▶ **Supplied records**
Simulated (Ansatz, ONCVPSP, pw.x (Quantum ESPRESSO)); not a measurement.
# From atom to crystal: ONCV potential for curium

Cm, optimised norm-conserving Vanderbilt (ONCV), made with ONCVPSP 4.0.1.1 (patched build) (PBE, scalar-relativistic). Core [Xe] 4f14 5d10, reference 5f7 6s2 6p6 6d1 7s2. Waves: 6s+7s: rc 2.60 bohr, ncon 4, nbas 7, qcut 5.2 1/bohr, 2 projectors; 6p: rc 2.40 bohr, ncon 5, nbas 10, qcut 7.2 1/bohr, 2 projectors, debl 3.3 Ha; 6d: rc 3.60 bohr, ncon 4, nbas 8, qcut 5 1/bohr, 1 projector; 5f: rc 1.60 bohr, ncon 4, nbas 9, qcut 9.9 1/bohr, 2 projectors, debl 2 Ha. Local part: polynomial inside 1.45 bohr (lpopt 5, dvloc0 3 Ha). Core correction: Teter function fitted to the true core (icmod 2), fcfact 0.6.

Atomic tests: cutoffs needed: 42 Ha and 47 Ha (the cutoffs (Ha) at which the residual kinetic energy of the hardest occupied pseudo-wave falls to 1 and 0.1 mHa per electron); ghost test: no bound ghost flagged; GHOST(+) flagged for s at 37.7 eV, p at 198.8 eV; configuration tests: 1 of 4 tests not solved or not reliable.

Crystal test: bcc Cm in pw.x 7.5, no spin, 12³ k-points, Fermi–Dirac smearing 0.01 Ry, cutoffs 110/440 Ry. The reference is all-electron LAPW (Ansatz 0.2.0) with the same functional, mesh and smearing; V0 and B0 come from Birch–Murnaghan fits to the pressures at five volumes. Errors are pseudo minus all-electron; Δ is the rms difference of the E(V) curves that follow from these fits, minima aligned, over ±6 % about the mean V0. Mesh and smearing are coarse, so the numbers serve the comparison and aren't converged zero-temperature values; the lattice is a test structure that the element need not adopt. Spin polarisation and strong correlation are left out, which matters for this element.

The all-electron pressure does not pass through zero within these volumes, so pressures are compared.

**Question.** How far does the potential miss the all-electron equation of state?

▶ **Required action**
Copy, exactly and only, the lines above that begin with the one containing "# From atom" and finish with the one containing "Atomic tests: cutoffs".

▶ **Response box**
# From atom to crystal: ONCV potential for curium

Cm, optimised norm-conserving Vanderbilt (ONCV), made with ONCVPSP 4.0.1.1 (patched build) (PBE, scalar-relativistic). Core [Xe] 4f14 5d10, reference 5f7 6s2 6p6 6d1 7s2. Waves: 6s+7s: rc 2.60 bohr, ncon 4, nbas 7, qcut 5.2 1/bohr, 2 projectors; 6p: rc 2.40 bohr, ncon 5, nbas 10, qcut 7.2 1/bohr, 2 projectors, debl 3.3 Ha; 6d: rc 3.60 bohr, ncon 4, nbas 8, qcut 5 1/bohr, 1 projector; 5f: rc 1.60 bohr, ncon 4, nbas 9, qcut 9.9 1/bohr, 2 projectors, debl 2 Ha. Local part: polynomial inside 1.45 bohr (lpopt 5, dvloc0 3 Ha). Core correction: Teter function fitted to the true core (icmod 2), fcfact 0.6.

Atomic tests: cutoffs needed: 42 Ha and 47 Ha (the cutoffs (Ha) at which the residual kinetic energy of the hardest occupied pseudo-wave falls to 1 and 0.1 mHa per electron); ghost test: no bound ghost flagged; GHOST(+) flagged for s at 37.7 eV, p at 198.8 eV; configuration tests: 1 of 4 tests not solved or not reliable.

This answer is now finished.